[ASSIGNMENT]:
Below are the entries to work from; restate word for word the portion that opens with the line containing "Long-wave Fourier components" and closes with the line containing "-7.77 | -13.6 |", keeping both.

*** Opening of RAW DATA ***

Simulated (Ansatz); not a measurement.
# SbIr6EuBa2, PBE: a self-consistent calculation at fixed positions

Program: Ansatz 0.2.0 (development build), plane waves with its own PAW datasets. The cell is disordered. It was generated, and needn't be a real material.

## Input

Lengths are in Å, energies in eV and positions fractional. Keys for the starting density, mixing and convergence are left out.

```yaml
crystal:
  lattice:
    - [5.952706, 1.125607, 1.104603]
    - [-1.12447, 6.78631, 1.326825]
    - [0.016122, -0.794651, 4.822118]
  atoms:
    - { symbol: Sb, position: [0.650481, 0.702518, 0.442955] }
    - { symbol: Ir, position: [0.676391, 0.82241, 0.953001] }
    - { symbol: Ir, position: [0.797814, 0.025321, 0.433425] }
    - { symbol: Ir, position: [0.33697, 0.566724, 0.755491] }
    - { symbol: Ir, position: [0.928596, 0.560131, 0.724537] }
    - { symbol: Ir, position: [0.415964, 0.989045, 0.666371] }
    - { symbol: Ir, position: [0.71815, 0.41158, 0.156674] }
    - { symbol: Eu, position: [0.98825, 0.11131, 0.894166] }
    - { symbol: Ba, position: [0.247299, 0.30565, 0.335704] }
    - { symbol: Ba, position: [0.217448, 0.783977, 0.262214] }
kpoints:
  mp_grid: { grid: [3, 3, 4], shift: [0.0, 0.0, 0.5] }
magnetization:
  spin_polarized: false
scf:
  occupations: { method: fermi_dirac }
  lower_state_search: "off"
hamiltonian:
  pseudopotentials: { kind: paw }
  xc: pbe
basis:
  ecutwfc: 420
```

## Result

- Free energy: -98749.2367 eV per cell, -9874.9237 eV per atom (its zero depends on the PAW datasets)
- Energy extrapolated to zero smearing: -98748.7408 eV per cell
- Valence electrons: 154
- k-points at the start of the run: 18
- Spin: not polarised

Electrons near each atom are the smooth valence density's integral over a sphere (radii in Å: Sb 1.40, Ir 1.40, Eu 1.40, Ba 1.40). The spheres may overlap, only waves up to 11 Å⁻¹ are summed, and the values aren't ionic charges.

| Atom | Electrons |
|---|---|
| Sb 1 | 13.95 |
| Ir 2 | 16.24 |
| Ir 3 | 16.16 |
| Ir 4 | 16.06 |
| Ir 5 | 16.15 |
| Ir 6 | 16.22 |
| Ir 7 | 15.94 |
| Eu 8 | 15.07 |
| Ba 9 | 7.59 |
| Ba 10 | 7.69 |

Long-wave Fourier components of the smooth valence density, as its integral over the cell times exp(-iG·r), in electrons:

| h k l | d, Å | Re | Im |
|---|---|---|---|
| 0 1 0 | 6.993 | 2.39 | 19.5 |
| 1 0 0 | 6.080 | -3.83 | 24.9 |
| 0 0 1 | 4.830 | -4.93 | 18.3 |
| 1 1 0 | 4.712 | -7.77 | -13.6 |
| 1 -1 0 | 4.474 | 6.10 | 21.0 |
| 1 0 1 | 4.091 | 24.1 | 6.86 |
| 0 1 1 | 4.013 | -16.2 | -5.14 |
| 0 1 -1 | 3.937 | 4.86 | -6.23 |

*** Close of RAW DATA ***

[PROBLEM SOLUTION]:
Long-wave Fourier components of the smooth valence density, as its integral over the cell times exp(-iG·r), in electrons:

| h k l | d, Å | Re | Im |
|---|---|---|---|
| 0 1 0 | 6.993 | 2.39 | 19.5 |
| 1 0 0 | 6.080 | -3.83 | 24.9 |
| 0 0 1 | 4.830 | -4.93 | 18.3 |
| 1 1 0 | 4.712 | -7.77 | -13.6 |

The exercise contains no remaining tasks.